Work order -
Produce the same data once more, line for line.

☆ ☆ ☆ ☆ ☆ ☆ ☆
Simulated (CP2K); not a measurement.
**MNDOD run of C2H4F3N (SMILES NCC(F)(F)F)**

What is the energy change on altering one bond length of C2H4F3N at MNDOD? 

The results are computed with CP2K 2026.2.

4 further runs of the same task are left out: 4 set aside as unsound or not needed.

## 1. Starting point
☆ ☆ ☆ ☆ ☆ ☆ ☆

Response box -
Simulated (CP2K); not a measurement.
**MNDOD run of C2H4F3N (SMILES NCC(F)(F)F)**

What is the energy change on altering one bond length of C2H4F3N at MNDOD? 

The results are computed with CP2K 2026.2.

4 further runs of the same task are left out: 4 set aside as unsound or not needed.

## 1. Starting point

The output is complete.